——————

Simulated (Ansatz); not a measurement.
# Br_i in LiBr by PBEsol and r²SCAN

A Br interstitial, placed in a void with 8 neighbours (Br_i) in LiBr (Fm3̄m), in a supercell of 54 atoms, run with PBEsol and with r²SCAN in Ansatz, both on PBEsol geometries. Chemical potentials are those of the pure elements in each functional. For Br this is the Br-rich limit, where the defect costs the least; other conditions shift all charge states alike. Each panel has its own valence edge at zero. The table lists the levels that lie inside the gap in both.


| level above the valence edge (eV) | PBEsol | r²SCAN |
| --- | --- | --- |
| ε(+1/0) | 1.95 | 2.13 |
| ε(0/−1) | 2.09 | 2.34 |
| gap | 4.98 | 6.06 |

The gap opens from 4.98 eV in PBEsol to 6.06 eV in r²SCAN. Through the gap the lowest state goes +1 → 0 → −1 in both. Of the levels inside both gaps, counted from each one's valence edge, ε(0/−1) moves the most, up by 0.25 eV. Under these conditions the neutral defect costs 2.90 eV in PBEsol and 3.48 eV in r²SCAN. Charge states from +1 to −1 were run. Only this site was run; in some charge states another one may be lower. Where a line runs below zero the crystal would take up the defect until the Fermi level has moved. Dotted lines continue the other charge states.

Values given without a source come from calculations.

——————

-- Requirement --
In the records above, find the line containing "4.98 | 6.06 |" and restate word for word every line from the first through that one.

-- Answer space --
Simulated (Ansatz); not a measurement.
# Br_i in LiBr by PBEsol and r²SCAN

A Br interstitial, placed in a void with 8 neighbours (Br_i) in LiBr (Fm3̄m), in a supercell of 54 atoms, run with PBEsol and with r²SCAN in Ansatz, both on PBEsol geometries. Chemical potentials are those of the pure elements in each functional. For Br this is the Br-rich limit, where the defect costs the least; other conditions shift all charge states alike. Each panel has its own valence edge at zero. The table lists the levels that lie inside the gap in both.


| level above the valence edge (eV) | PBEsol | r²SCAN |
| --- | --- | --- |
| ε(+1/0) | 1.95 | 2.13 |
| ε(0/−1) | 2.09 | 2.34 |
| gap | 4.98 | 6.06 |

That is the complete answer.